-.-.-
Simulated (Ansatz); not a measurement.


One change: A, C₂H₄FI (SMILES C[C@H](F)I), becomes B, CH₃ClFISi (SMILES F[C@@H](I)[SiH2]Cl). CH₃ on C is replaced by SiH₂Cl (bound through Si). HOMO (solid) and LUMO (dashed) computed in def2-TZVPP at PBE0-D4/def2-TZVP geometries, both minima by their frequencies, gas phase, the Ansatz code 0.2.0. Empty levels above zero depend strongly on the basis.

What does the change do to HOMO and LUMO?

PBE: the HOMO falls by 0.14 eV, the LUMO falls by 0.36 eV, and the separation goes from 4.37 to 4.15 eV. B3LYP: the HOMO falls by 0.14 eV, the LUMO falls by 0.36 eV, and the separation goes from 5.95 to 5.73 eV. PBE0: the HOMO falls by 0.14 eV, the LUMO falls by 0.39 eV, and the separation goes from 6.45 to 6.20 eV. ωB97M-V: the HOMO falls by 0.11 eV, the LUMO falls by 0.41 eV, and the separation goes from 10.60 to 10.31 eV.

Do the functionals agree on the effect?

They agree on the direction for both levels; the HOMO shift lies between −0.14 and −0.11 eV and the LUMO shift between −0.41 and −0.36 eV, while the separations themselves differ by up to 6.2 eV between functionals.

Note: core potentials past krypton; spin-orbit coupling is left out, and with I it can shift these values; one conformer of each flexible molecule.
-.-.-

▸ TASK ITEM:
Please give an exact copy of the entries above, from the line with "Do the functionals agree on the effect?" down to the line with "They agree on", inclusive, and nothing else.

▸ EXERCISE ANSWER:
Do the functionals agree on the effect?

They agree on the direction for both levels; the HOMO shift lies between −0.14 and −0.11 eV and the LUMO shift between −0.41 and −0.36 eV, while the separations themselves differ by up to 6.2 eV between functionals.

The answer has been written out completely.